**DATA**
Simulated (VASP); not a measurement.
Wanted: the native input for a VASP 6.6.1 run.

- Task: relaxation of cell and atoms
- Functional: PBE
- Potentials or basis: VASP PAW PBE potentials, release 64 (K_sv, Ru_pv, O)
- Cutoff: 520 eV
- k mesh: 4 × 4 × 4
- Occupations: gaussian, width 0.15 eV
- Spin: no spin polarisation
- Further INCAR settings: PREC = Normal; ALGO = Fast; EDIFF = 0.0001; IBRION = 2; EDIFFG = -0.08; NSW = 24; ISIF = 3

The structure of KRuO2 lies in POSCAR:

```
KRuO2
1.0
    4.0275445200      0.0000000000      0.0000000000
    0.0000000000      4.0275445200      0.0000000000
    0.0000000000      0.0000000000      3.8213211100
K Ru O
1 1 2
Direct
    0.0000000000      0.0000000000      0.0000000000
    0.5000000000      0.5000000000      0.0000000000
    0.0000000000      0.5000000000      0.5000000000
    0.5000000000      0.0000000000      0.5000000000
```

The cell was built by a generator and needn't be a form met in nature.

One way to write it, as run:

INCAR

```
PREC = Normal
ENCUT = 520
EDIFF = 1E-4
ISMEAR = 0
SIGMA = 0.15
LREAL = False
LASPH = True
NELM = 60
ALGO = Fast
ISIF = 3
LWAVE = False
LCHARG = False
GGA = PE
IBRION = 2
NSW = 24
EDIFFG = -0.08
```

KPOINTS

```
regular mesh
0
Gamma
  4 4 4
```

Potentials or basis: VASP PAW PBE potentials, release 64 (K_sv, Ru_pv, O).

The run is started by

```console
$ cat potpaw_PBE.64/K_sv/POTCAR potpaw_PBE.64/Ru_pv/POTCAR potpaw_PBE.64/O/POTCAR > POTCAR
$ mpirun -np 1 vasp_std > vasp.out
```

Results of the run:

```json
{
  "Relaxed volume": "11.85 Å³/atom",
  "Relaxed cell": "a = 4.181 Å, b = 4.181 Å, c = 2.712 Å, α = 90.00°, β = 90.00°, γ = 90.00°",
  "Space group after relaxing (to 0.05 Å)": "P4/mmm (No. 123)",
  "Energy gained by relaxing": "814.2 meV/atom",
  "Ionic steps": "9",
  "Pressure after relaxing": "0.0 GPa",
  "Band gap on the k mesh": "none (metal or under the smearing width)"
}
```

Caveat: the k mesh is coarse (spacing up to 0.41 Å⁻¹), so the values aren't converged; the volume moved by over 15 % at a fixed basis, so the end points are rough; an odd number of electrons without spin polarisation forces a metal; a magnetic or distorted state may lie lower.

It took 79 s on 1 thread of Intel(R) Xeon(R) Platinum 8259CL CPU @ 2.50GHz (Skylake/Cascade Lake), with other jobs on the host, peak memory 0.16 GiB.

**BRIEF**
Return the span of lines in the data above that opens at the line with "- Potentials or" and closes at the line with "Caveat: the k", exactly, ends included, nothing else.

**REPLY**
- Potentials or basis: VASP PAW PBE potentials, release 64 (K_sv, Ru_pv, O)
- Cutoff: 520 eV
- k mesh: 4 × 4 × 4
- Occupations: gaussian, width 0.15 eV
- Spin: no spin polarisation
- Further INCAR settings: PREC = Normal; ALGO = Fast; EDIFF = 0.0001; IBRION = 2; EDIFFG = -0.08; NSW = 24; ISIF = 3

The structure of KRuO2 lies in POSCAR:

```
KRuO2
1.0
    4.0275445200      0.0000000000      0.0000000000
    0.0000000000      4.0275445200      0.0000000000
    0.0000000000      0.0000000000      3.8213211100
K Ru O
1 1 2
Direct
    0.0000000000      0.0000000000      0.0000000000
    0.5000000000      0.5000000000      0.0000000000
    0.0000000000      0.5000000000      0.5000000000
    0.5000000000      0.0000000000      0.5000000000
```

The cell was built by a generator and needn't be a form met in nature.

One way to write it, as run:

INCAR

```
PREC = Normal
ENCUT = 520
EDIFF = 1E-4
ISMEAR = 0
SIGMA = 0.15
LREAL = False
LASPH = True
NELM = 60
ALGO = Fast
ISIF = 3
LWAVE = False
LCHARG = False
GGA = PE
IBRION = 2
NSW = 24
EDIFFG = -0.08
```

KPOINTS

```
regular mesh
0
Gamma
  4 4 4
```

Potentials or basis: VASP PAW PBE potentials, release 64 (K_sv, Ru_pv, O).

The run is started by

```console
$ cat potpaw_PBE.64/K_sv/POTCAR potpaw_PBE.64/Ru_pv/POTCAR potpaw_PBE.64/O/POTCAR > POTCAR
$ mpirun -np 1 vasp_std > vasp.out
```

Results of the run:

```json
{
  "Relaxed volume": "11.85 Å³/atom",
  "Relaxed cell": "a = 4.181 Å, b = 4.181 Å, c = 2.712 Å, α = 90.00°, β = 90.00°, γ = 90.00°",
  "Space group after relaxing (to 0.05 Å)": "P4/mmm (No. 123)",
  "Energy gained by relaxing": "814.2 meV/atom",
  "Ionic steps": "9",
  "Pressure after relaxing": "0.0 GPa",
  "Band gap on the k mesh": "none (metal or under the smearing width)"
}
```

Caveat: the k mesh is coarse (spacing up to 0.41 Å⁻¹), so the values aren't converged; the volume moved by over 15 % at a fixed basis, so the end points are rough; an odd number of electrons without spin polarisation forces a metal; a magnetic or distorted state may lie lower.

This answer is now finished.